Data listing
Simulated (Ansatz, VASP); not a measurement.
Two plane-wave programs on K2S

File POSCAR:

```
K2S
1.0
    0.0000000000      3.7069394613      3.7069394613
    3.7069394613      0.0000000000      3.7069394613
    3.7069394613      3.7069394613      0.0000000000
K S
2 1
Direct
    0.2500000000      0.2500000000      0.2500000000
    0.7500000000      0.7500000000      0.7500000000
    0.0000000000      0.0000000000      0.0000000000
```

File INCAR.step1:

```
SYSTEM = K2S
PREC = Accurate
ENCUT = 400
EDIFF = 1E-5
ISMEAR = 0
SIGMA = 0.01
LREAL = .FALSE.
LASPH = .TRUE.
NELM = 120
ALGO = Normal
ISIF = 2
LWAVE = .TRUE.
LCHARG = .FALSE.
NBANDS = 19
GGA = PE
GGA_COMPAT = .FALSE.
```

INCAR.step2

Exercise
Go through the records and copy each one exactly.

Task result
Simulated (Ansatz, VASP); not a measurement.
Two plane-wave programs on K2S

File POSCAR:

```
K2S
1.0
    0.0000000000      3.7069394613      3.7069394613
    3.7069394613      0.0000000000      3.7069394613
    3.7069394613      3.7069394613      0.0000000000
K S
2 1
Direct
    0.2500000000      0.2500000000      0.2500000000
    0.7500000000      0.7500000000      0.7500000000
    0.0000000000      0.0000000000      0.0000000000
```

File INCAR.step1:

```
SYSTEM = K2S
PREC = Accurate
ENCUT = 400
EDIFF = 1E-5
ISMEAR = 0
SIGMA = 0.01
LREAL = .FALSE.
LASPH = .TRUE.
NELM = 120
ALGO = Normal
ISIF = 2
LWAVE = .TRUE.
LCHARG = .FALSE.
NBANDS = 19
GGA = PE
GGA_COMPAT = .FALSE.
```

INCAR.step2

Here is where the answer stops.